-- PROVIDED MATERIAL follows --

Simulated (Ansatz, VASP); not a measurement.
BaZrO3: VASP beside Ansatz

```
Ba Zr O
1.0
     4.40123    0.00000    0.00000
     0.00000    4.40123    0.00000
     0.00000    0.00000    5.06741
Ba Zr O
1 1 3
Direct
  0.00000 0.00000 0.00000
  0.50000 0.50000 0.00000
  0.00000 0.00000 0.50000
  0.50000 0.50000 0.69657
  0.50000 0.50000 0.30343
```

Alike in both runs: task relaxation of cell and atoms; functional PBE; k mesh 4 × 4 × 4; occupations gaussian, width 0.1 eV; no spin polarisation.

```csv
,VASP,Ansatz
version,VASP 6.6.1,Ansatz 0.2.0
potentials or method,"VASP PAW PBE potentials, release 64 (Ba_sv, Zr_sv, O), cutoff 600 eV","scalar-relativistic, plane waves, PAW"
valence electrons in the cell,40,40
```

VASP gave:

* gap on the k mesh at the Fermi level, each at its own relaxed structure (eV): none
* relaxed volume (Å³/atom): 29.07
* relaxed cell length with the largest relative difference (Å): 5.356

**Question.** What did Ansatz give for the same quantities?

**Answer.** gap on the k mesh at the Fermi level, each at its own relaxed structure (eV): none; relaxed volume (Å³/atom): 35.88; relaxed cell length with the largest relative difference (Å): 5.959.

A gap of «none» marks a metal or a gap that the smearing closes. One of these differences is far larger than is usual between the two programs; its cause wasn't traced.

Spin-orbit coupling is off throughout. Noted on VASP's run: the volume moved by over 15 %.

-- PROVIDED MATERIAL concluded --

BRIEF> Each line in the records above must be returned exactly as it stands.

RESPONSE>
Simulated (Ansatz, VASP); not a measurement.
BaZrO3: VASP beside Ansatz

```
Ba Zr O
1.0
     4.40123    0.00000    0.00000
     0.00000    4.40123    0.00000
     0.00000    0.00000    5.06741
Ba Zr O
1 1 3
Direct
  0.00000 0.00000 0.00000
  0.50000 0.50000 0.00000
  0.00000 0.00000 0.50000
  0.50000 0.50000 0.69657
  0.50000 0.50000 0.30343
```

Alike in both runs: task relaxation of cell and atoms; functional PBE; k mesh 4 × 4 × 4; occupations gaussian, width 0.1 eV; no spin polarisation.

```csv
,VASP,Ansatz
version,VASP 6.6.1,Ansatz 0.2.0
potentials or method,"VASP PAW PBE potentials, release 64 (Ba_sv, Zr_sv, O), cutoff 600 eV","scalar-relativistic, plane waves, PAW"
valence electrons in the cell,40,40
```

VASP gave:

* gap on the k mesh at the Fermi level, each at its own relaxed structure (eV): none
* relaxed volume (Å³/atom): 29.07
* relaxed cell length with the largest relative difference (Å): 5.356

**Question.** What did Ansatz give for the same quantities?

**Answer.** gap on the k mesh at the Fermi level, each at its own relaxed structure (eV): none; relaxed volume (Å³/atom): 35.88; relaxed cell length with the largest relative difference (Å): 5.959.

A gap of «none» marks a metal or a gap that the smearing closes. One of these differences is far larger than is usual between the two programs; its cause wasn't traced.

Spin-orbit coupling is off throughout. Noted on VASP's run: the volume moved by over 15 %.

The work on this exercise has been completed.